□ □ □ □ □ □ □

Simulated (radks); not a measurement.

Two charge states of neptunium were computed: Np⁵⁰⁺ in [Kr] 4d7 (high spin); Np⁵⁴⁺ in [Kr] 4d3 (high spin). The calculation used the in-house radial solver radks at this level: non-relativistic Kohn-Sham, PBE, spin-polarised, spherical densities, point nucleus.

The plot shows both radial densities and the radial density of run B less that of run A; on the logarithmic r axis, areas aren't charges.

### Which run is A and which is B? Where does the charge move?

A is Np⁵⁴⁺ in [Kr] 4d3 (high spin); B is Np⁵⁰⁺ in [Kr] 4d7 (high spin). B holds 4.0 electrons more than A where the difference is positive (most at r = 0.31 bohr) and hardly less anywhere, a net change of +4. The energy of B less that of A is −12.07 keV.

□ □ □ □ □ □ □

_BRIEF_
Reproduce the entries above exactly, starting at their first line and finishing with the line that contains "### Which run".

_EXERCISE RESULT_
Simulated (radks); not a measurement.

Two charge states of neptunium were computed: Np⁵⁰⁺ in [Kr] 4d7 (high spin); Np⁵⁴⁺ in [Kr] 4d3 (high spin). The calculation used the in-house radial solver radks at this level: non-relativistic Kohn-Sham, PBE, spin-polarised, spherical densities, point nucleus.

The plot shows both radial densities and the radial density of run B less that of run A; on the logarithmic r axis, areas aren't charges.

### Which run is A and which is B? Where does the charge move?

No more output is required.